#### [Assigned task]
Every line below should be set down exactly as it appears.

#### [Listed entries]
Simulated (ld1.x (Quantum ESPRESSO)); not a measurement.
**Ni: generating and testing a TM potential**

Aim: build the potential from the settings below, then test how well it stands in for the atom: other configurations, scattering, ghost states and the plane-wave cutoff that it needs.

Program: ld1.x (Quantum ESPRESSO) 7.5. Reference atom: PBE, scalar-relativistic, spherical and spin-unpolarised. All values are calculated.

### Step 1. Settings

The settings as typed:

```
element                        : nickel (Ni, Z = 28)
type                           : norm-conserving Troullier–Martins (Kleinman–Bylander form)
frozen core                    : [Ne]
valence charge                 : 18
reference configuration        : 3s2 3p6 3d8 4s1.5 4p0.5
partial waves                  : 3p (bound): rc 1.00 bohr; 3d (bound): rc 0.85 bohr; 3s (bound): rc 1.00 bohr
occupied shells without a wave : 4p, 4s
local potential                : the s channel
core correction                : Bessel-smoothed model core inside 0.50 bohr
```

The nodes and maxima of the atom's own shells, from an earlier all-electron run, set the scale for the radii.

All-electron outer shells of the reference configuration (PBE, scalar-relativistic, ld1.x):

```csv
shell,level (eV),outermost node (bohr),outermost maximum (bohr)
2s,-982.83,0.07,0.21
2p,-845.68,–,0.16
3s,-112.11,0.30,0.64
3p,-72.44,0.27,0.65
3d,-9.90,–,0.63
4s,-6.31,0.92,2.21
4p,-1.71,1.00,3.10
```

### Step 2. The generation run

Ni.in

#### [Response area]
Simulated (ld1.x (Quantum ESPRESSO)); not a measurement.
**Ni: generating and testing a TM potential**

Aim: build the potential from the settings below, then test how well it stands in for the atom: other configurations, scattering, ghost states and the plane-wave cutoff that it needs.

Program: ld1.x (Quantum ESPRESSO) 7.5. Reference atom: PBE, scalar-relativistic, spherical and spin-unpolarised. All values are calculated.

### Step 1. Settings

The settings as typed:

```
element                        : nickel (Ni, Z = 28)
type                           : norm-conserving Troullier–Martins (Kleinman–Bylander form)
frozen core                    : [Ne]
valence charge                 : 18
reference configuration        : 3s2 3p6 3d8 4s1.5 4p0.5
partial waves                  : 3p (bound): rc 1.00 bohr; 3d (bound): rc 0.85 bohr; 3s (bound): rc 1.00 bohr
occupied shells without a wave : 4p, 4s
local potential                : the s channel
core correction                : Bessel-smoothed model core inside 0.50 bohr
```

The nodes and maxima of the atom's own shells, from an earlier all-electron run, set the scale for the radii.

All-electron outer shells of the reference configuration (PBE, scalar-relativistic, ld1.x):

```csv
shell,level (eV),outermost node (bohr),outermost maximum (bohr)
2s,-982.83,0.07,0.21
2p,-845.68,–,0.16
3s,-112.11,0.30,0.64
3p,-72.44,0.27,0.65
3d,-9.90,–,0.63
4s,-6.31,0.92,2.21
4p,-1.71,1.00,3.10
```

### Step 2. The generation run

Ni.in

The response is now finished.